DATA RECORDS:
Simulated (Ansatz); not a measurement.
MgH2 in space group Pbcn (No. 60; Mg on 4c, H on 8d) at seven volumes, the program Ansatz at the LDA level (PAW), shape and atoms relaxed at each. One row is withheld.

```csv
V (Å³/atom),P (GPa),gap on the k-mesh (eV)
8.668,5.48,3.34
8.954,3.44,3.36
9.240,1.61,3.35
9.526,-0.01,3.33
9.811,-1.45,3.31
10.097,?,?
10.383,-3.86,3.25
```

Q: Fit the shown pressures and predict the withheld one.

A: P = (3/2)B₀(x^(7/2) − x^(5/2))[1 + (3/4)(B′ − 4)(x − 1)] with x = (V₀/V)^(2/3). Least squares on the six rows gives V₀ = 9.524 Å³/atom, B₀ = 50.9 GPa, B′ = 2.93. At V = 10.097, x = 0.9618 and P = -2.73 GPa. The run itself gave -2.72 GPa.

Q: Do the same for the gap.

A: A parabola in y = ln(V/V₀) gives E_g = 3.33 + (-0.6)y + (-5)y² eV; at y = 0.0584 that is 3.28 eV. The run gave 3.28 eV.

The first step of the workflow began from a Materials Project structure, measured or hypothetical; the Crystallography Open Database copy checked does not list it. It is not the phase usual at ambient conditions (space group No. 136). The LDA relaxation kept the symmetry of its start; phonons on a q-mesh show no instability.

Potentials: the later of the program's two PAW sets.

WORK ITEM: Please print the whole of the material verbatim.

EXERCISE SOLUTION:
Simulated (Ansatz); not a measurement.
MgH2 in space group Pbcn (No. 60; Mg on 4c, H on 8d) at seven volumes, the program Ansatz at the LDA level (PAW), shape and atoms relaxed at each. One row is withheld.

```csv
V (Å³/atom),P (GPa),gap on the k-mesh (eV)
8.668,5.48,3.34
8.954,3.44,3.36
9.240,1.61,3.35
9.526,-0.01,3.33
9.811,-1.45,3.31
10.097,?,?
10.383,-3.86,3.25
```

Q: Fit the shown pressures and predict the withheld one.

A: P = (3/2)B₀(x^(7/2) − x^(5/2))[1 + (3/4)(B′ − 4)(x − 1)] with x = (V₀/V)^(2/3). Least squares on the six rows gives V₀ = 9.524 Å³/atom, B₀ = 50.9 GPa, B′ = 2.93. At V = 10.097, x = 0.9618 and P = -2.73 GPa. The run itself gave -2.72 GPa.

Q: Do the same for the gap.

A: A parabola in y = ln(V/V₀) gives E_g = 3.33 + (-0.6)y + (-5)y² eV; at y = 0.0584 that is 3.28 eV. The run gave 3.28 eV.

The first step of the workflow began from a Materials Project structure, measured or hypothetical; the Crystallography Open Database copy checked does not list it. It is not the phase usual at ambient conditions (space group No. 136). The LDA relaxation kept the symmetry of its start; phonons on a q-mesh show no instability.

Potentials: the later of the program's two PAW sets.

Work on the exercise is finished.